WORK REQUEST ::
Return the records, each one exactly as written.

====
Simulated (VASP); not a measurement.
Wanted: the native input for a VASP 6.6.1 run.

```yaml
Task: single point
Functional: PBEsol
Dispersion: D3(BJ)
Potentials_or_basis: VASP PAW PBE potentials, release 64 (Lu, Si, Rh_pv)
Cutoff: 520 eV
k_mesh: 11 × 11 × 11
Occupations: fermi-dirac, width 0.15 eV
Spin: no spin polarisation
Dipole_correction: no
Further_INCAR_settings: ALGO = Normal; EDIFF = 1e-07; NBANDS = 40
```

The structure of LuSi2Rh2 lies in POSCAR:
====

TASK ANSWER ::
Simulated (VASP); not a measurement.
Wanted: the native input for a VASP 6.6.1 run.

```yaml
Task: single point
Functional: PBEsol
Dispersion: D3(BJ)
Potentials_or_basis: VASP PAW PBE potentials, release 64 (Lu, Si, Rh_pv)
Cutoff: 520 eV
k_mesh: 11 × 11 × 11
Occupations: fermi-dirac, width 0.15 eV
Spin: no spin polarisation
Dipole_correction: no
Further_INCAR_settings: ALGO = Normal; EDIFF = 1e-07; NBANDS = 40
```

The structure of LuSi2Rh2 lies in POSCAR:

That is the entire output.